=== Begin Enclosure ===
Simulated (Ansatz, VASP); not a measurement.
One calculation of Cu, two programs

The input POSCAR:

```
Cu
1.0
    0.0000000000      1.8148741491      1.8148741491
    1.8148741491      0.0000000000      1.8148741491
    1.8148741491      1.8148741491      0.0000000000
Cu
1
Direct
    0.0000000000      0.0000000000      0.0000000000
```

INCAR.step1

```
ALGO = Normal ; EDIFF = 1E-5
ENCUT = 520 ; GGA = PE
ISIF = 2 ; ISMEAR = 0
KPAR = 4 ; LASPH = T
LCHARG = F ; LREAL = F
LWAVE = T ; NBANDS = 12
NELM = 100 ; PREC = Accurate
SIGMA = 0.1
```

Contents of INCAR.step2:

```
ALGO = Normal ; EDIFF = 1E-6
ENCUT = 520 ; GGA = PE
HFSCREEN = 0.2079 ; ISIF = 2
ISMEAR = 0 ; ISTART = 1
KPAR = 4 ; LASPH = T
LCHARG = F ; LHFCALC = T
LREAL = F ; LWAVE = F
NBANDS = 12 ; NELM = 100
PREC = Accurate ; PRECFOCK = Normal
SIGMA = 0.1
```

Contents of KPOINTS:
=== End Enclosure ===

- **Work instruction**
For this exercise, restate every record word for word.

- **Task result**
Simulated (Ansatz, VASP); not a measurement.
One calculation of Cu, two programs

The input POSCAR:

```
Cu
1.0
    0.0000000000      1.8148741491      1.8148741491
    1.8148741491      0.0000000000      1.8148741491
    1.8148741491      1.8148741491      0.0000000000
Cu
1
Direct
    0.0000000000      0.0000000000      0.0000000000
```

INCAR.step1

```
ALGO = Normal ; EDIFF = 1E-5
ENCUT = 520 ; GGA = PE
ISIF = 2 ; ISMEAR = 0
KPAR = 4 ; LASPH = T
LCHARG = F ; LREAL = F
LWAVE = T ; NBANDS = 12
NELM = 100 ; PREC = Accurate
SIGMA = 0.1
```

Contents of INCAR.step2:

```
ALGO = Normal ; EDIFF = 1E-6
ENCUT = 520 ; GGA = PE
HFSCREEN = 0.2079 ; ISIF = 2
ISMEAR = 0 ; ISTART = 1
KPAR = 4 ; LASPH = T
LCHARG = F ; LHFCALC = T
LREAL = F ; LWAVE = F
NBANDS = 12 ; NELM = 100
PREC = Accurate ; PRECFOCK = Normal
SIGMA = 0.1
```

Contents of KPOINTS:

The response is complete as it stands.